» ACTIVITY
From the first line of the material below to the line containing "It takes space", repeat every line exactly and add nothing.

*** STUDY MATERIAL ***
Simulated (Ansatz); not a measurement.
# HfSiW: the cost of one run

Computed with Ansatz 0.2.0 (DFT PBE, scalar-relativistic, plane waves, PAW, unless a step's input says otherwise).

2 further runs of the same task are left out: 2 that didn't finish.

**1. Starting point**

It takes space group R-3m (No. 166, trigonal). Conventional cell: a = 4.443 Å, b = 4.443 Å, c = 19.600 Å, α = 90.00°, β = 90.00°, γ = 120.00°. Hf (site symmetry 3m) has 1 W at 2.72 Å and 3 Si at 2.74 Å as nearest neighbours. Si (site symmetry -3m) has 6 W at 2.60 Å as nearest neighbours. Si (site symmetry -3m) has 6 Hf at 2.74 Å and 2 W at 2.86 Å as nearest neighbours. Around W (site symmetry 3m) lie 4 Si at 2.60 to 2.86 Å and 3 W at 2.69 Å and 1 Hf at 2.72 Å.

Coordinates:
*** End of STUDY MATERIAL ***

» WRITTEN RESPONSE
Simulated (Ansatz); not a measurement.
# HfSiW: the cost of one run

Computed with Ansatz 0.2.0 (DFT PBE, scalar-relativistic, plane waves, PAW, unless a step's input says otherwise).

2 further runs of the same task are left out: 2 that didn't finish.

**1. Starting point**

It takes space group R-3m (No. 166, trigonal). Conventional cell: a = 4.443 Å, b = 4.443 Å, c = 19.600 Å, α = 90.00°, β = 90.00°, γ = 120.00°. Hf (site symmetry 3m) has 1 W at 2.72 Å and 3 Si at 2.74 Å as nearest neighbours. Si (site symmetry -3m) has 6 W at 2.60 Å as nearest neighbours. Si (site symmetry -3m) has 6 Hf at 2.74 Å and 2 W at 2.86 Å as nearest neighbours. Around W (site symmetry 3m) lie 4 Si at 2.60 to 2.86 Å and 3 W at 2.69 Å and 1 Hf at 2.72 Å.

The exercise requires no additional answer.